[Work order]
Nothing is needed except the lines below that run from the one with "The same molecule" through the one with "### Which arrow", repeated exactly.

[Recorded information]
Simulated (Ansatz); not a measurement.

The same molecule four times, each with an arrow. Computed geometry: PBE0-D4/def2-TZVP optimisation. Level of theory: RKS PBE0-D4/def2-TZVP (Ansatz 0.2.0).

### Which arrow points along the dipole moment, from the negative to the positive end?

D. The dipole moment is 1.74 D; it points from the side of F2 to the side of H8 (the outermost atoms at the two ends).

[Written solution]
The same molecule four times, each with an arrow. Computed geometry: PBE0-D4/def2-TZVP optimisation. Level of theory: RKS PBE0-D4/def2-TZVP (Ansatz 0.2.0).

### Which arrow points along the dipole moment, from the negative to the positive end?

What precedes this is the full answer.